--- Material supplied Enclosed Below ---
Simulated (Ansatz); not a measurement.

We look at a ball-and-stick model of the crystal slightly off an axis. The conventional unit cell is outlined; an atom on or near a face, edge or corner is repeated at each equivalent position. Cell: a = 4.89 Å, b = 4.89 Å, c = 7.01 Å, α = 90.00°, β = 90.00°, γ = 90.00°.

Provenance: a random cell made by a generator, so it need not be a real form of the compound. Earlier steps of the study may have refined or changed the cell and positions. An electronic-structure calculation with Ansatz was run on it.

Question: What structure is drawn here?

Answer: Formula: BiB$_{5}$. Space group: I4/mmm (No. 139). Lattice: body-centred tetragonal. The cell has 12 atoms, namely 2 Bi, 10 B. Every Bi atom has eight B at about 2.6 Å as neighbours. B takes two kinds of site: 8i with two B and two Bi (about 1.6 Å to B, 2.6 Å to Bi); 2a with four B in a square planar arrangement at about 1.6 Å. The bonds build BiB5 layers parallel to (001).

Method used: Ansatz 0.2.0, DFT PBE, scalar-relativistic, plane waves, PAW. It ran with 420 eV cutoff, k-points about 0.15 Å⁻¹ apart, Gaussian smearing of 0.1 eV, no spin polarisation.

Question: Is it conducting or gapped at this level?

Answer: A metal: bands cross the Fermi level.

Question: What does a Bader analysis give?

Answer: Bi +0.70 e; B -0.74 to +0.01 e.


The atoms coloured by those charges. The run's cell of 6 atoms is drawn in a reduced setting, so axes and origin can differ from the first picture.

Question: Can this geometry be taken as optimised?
--- End of Enclosed Material supplied ---

Repeat all of the records verbatim, leaving nothing out.

**Task response**
Simulated (Ansatz); not a measurement.

We look at a ball-and-stick model of the crystal slightly off an axis. The conventional unit cell is outlined; an atom on or near a face, edge or corner is repeated at each equivalent position. Cell: a = 4.89 Å, b = 4.89 Å, c = 7.01 Å, α = 90.00°, β = 90.00°, γ = 90.00°.

Provenance: a random cell made by a generator, so it need not be a real form of the compound. Earlier steps of the study may have refined or changed the cell and positions. An electronic-structure calculation with Ansatz was run on it.

Question: What structure is drawn here?

Answer: Formula: BiB$_{5}$. Space group: I4/mmm (No. 139). Lattice: body-centred tetragonal. The cell has 12 atoms, namely 2 Bi, 10 B. Every Bi atom has eight B at about 2.6 Å as neighbours. B takes two kinds of site: 8i with two B and two Bi (about 1.6 Å to B, 2.6 Å to Bi); 2a with four B in a square planar arrangement at about 1.6 Å. The bonds build BiB5 layers parallel to (001).

Method used: Ansatz 0.2.0, DFT PBE, scalar-relativistic, plane waves, PAW. It ran with 420 eV cutoff, k-points about 0.15 Å⁻¹ apart, Gaussian smearing of 0.1 eV, no spin polarisation.

Question: Is it conducting or gapped at this level?

Answer: A metal: bands cross the Fermi level.

Question: What does a Bader analysis give?

Answer: Bi +0.70 e; B -0.74 to +0.01 e.


The atoms coloured by those charges. The run's cell of 6 atoms is drawn in a reduced setting, so axes and origin can differ from the first picture.

Question: Can this geometry be taken as optimised?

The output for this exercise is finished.